§ WORK ORDER
Print the data again, exactly.

§ LISTED RECORDS
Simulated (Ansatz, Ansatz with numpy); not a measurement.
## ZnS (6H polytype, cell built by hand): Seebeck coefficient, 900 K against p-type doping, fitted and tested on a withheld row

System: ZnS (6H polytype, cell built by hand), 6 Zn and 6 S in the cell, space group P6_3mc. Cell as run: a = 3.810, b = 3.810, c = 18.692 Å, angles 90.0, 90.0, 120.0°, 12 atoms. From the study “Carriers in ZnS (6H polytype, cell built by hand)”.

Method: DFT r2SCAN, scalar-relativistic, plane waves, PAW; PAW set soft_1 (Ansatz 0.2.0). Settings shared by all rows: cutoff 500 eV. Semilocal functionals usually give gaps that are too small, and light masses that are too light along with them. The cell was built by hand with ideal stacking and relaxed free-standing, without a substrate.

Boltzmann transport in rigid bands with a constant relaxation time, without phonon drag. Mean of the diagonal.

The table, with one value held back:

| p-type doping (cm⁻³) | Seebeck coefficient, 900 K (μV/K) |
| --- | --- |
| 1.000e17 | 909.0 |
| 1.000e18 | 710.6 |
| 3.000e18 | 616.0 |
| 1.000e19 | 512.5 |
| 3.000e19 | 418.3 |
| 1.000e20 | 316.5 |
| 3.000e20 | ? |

§ RESULT
Simulated (Ansatz, Ansatz with numpy); not a measurement.
## ZnS (6H polytype, cell built by hand): Seebeck coefficient, 900 K against p-type doping, fitted and tested on a withheld row

System: ZnS (6H polytype, cell built by hand), 6 Zn and 6 S in the cell, space group P6_3mc. Cell as run: a = 3.810, b = 3.810, c = 18.692 Å, angles 90.0, 90.0, 120.0°, 12 atoms. From the study “Carriers in ZnS (6H polytype, cell built by hand)”.

Method: DFT r2SCAN, scalar-relativistic, plane waves, PAW; PAW set soft_1 (Ansatz 0.2.0). Settings shared by all rows: cutoff 500 eV. Semilocal functionals usually give gaps that are too small, and light masses that are too light along with them. The cell was built by hand with ideal stacking and relaxed free-standing, without a substrate.

Boltzmann transport in rigid bands with a constant relaxation time, without phonon drag. Mean of the diagonal.

The table, with one value held back:

| p-type doping (cm⁻³) | Seebeck coefficient, 900 K (μV/K) |
| --- | --- |
| 1.000e17 | 909.0 |
| 1.000e18 | 710.6 |
| 3.000e18 | 616.0 |
| 1.000e19 | 512.5 |
| 3.000e19 | 418.3 |
| 1.000e20 | 316.5 |
| 3.000e20 | ? |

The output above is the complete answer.